Please retype, unchanged, each line from the top of the material below through the line where "This output came from the following input." appears.

++++ INFORMATION SHOWN

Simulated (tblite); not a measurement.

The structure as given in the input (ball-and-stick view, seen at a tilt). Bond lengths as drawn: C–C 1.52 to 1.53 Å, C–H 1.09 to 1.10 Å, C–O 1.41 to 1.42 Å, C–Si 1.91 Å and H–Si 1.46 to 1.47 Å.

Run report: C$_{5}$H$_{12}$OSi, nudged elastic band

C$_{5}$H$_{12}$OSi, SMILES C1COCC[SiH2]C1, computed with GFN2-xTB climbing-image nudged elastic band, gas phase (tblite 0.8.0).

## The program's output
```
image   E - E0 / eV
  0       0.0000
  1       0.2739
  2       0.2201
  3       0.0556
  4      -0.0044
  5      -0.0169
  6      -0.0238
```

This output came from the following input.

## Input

++++++++

TASK SOLUTION ->
Simulated (tblite); not a measurement.

The structure as given in the input (ball-and-stick view, seen at a tilt). Bond lengths as drawn: C–C 1.52 to 1.53 Å, C–H 1.09 to 1.10 Å, C–O 1.41 to 1.42 Å, C–Si 1.91 Å and H–Si 1.46 to 1.47 Å.

Run report: C$_{5}$H$_{12}$OSi, nudged elastic band

C$_{5}$H$_{12}$OSi, SMILES C1COCC[SiH2]C1, computed with GFN2-xTB climbing-image nudged elastic band, gas phase (tblite 0.8.0).

## The program's output
```
image   E - E0 / eV
  0       0.0000
  1       0.2739
  2       0.2201
  3       0.0556
  4      -0.0044
  5      -0.0169
  6      -0.0238
```

This output came from the following input.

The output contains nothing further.